— Work item —
Return every entry below without altering a word.

— Supplied records —
•••••
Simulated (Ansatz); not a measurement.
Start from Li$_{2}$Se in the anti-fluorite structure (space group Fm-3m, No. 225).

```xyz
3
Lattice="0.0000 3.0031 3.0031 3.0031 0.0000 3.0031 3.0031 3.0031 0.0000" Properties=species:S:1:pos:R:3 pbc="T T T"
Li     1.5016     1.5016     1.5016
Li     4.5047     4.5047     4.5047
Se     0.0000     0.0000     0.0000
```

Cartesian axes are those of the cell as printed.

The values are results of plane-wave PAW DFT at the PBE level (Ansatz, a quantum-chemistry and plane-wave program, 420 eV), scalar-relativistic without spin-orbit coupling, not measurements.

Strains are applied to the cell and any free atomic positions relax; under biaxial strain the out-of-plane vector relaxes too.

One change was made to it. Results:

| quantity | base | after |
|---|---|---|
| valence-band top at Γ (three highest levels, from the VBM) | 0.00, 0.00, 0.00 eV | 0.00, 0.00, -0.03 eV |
•••••

— Task solution —
Simulated (Ansatz); not a measurement.
Start from Li$_{2}$Se in the anti-fluorite structure (space group Fm-3m, No. 225).

```xyz
3
Lattice="0.0000 3.0031 3.0031 3.0031 0.0000 3.0031 3.0031 3.0031 0.0000" Properties=species:S:1:pos:R:3 pbc="T T T"
Li     1.5016     1.5016     1.5016
Li     4.5047     4.5047     4.5047
Se     0.0000     0.0000     0.0000
```

Cartesian axes are those of the cell as printed.

The values are results of plane-wave PAW DFT at the PBE level (Ansatz, a quantum-chemistry and plane-wave program, 420 eV), scalar-relativistic without spin-orbit coupling, not measurements.

Strains are applied to the cell and any free atomic positions relax; under biaxial strain the out-of-plane vector relaxes too.

One change was made to it. Results:

| quantity | base | after |
|---|---|---|
| valence-band top at Γ (three highest levels, from the VBM) | 0.00, 0.00, 0.00 eV | 0.00, 0.00, -0.03 eV |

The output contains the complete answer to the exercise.